- _Brief_:
Transcribe each line below without altering anything.

————

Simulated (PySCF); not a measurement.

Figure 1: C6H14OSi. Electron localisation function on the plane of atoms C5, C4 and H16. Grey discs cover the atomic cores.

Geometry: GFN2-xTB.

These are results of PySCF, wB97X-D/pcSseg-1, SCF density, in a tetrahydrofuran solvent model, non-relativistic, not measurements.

————

- _Response box_:
Simulated (PySCF); not a measurement.

Figure 1: C6H14OSi. Electron localisation function on the plane of atoms C5, C4 and H16. Grey discs cover the atomic cores.

Geometry: GFN2-xTB.

These are results of PySCF, wB97X-D/pcSseg-1, SCF density, in a tetrahydrofuran solvent model, non-relativistic, not measurements.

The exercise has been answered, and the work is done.